**TASK ITEM:**
Copy out the entries that come next, exactly.

● ● ● ● ● ● ●

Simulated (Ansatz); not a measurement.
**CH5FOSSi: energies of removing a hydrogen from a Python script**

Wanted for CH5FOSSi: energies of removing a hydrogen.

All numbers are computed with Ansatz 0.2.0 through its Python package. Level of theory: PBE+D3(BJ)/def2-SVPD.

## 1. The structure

● ● ● ● ● ● ●

**EXERCISE OUTPUT:**
Simulated (Ansatz); not a measurement.
**CH5FOSSi: energies of removing a hydrogen from a Python script**

Wanted for CH5FOSSi: energies of removing a hydrogen.

All numbers are computed with Ansatz 0.2.0 through its Python package. Level of theory: PBE+D3(BJ)/def2-SVPD.

## 1. The structure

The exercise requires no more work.